BRIEF
Print, in exact form, the lines below from the one containing "The structure of" through the one containing "Question: What changed between the two?", and omit all others.

☆ ☆ ☆ ☆ ☆

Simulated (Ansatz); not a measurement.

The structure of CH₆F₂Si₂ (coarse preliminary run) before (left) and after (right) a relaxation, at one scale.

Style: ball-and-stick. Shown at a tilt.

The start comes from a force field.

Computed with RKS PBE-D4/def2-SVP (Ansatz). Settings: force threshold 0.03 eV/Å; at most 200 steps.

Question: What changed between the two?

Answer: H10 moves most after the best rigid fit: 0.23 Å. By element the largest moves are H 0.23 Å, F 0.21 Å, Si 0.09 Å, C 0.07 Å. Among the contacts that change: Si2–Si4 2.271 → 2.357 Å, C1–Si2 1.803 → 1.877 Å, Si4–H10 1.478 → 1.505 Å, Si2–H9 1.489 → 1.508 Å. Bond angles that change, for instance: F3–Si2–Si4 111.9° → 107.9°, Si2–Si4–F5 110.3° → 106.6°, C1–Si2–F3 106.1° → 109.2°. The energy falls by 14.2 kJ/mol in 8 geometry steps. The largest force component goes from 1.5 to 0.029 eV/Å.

☆ ☆ ☆ ☆ ☆

YOUR SOLUTION
The structure of CH₆F₂Si₂ (coarse preliminary run) before (left) and after (right) a relaxation, at one scale.

Style: ball-and-stick. Shown at a tilt.

The start comes from a force field.

Computed with RKS PBE-D4/def2-SVP (Ansatz). Settings: force threshold 0.03 eV/Å; at most 200 steps.

Question: What changed between the two?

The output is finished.